--- Extracted data Enclosed Below ---

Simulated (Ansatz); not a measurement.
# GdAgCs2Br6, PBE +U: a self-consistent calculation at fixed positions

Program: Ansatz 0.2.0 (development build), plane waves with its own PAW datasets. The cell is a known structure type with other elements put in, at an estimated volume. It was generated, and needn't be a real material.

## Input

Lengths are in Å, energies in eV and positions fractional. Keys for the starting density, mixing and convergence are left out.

--- End of Enclosed Extracted data ---

What is needed here is every record above, repeated exactly.

Simulated (Ansatz); not a measurement.
# GdAgCs2Br6, PBE +U: a self-consistent calculation at fixed positions

Program: Ansatz 0.2.0 (development build), plane waves with its own PAW datasets. The cell is a known structure type with other elements put in, at an estimated volume. It was generated, and needn't be a real material.

## Input

Lengths are in Å, energies in eV and positions fractional. Keys for the starting density, mixing and convergence are left out.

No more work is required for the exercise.